## Work order
Write out the listing again, exactly as it appears below.

## Dataset
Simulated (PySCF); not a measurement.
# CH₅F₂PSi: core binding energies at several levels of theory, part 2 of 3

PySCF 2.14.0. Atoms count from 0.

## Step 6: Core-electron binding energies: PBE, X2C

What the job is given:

## Exercise output
Simulated (PySCF); not a measurement.
# CH₅F₂PSi: core binding energies at several levels of theory, part 2 of 3

PySCF 2.14.0. Atoms count from 0.

## Step 6: Core-electron binding energies: PBE, X2C

What the job is given:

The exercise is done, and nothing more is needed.